▶ Excerpted data:
-- Opening Marker --

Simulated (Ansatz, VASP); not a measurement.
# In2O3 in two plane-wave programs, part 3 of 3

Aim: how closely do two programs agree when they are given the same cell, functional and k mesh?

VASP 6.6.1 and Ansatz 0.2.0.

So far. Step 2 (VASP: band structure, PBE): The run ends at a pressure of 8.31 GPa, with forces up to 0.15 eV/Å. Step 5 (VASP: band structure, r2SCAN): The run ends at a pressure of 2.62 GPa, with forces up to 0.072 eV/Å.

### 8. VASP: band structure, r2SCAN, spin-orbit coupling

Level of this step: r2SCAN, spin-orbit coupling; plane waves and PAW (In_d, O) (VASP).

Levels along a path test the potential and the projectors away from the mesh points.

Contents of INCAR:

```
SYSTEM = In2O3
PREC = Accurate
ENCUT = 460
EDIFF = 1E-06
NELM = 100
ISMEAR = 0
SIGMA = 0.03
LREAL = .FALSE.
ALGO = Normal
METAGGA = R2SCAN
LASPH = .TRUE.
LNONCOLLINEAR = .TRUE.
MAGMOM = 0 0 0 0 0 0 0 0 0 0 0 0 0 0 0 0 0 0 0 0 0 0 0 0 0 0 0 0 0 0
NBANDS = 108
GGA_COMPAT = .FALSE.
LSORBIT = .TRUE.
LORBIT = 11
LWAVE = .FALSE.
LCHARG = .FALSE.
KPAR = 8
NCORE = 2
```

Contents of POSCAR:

-- Closing Marker --

▶ Task item: Would you give the data above again, exactly as written?

▶ Written response:
Simulated (Ansatz, VASP); not a measurement.
# In2O3 in two plane-wave programs, part 3 of 3

Aim: how closely do two programs agree when they are given the same cell, functional and k mesh?

VASP 6.6.1 and Ansatz 0.2.0.

So far. Step 2 (VASP: band structure, PBE): The run ends at a pressure of 8.31 GPa, with forces up to 0.15 eV/Å. Step 5 (VASP: band structure, r2SCAN): The run ends at a pressure of 2.62 GPa, with forces up to 0.072 eV/Å.

### 8. VASP: band structure, r2SCAN, spin-orbit coupling

Level of this step: r2SCAN, spin-orbit coupling; plane waves and PAW (In_d, O) (VASP).

Levels along a path test the potential and the projectors away from the mesh points.

Contents of INCAR:

```
SYSTEM = In2O3
PREC = Accurate
ENCUT = 460
EDIFF = 1E-06
NELM = 100
ISMEAR = 0
SIGMA = 0.03
LREAL = .FALSE.
ALGO = Normal
METAGGA = R2SCAN
LASPH = .TRUE.
LNONCOLLINEAR = .TRUE.
MAGMOM = 0 0 0 0 0 0 0 0 0 0 0 0 0 0 0 0 0 0 0 0 0 0 0 0 0 0 0 0 0 0
NBANDS = 108
GGA_COMPAT = .FALSE.
LSORBIT = .TRUE.
LORBIT = 11
LWAVE = .FALSE.
LCHARG = .FALSE.
KPAR = 8
NCORE = 2
```

Contents of POSCAR:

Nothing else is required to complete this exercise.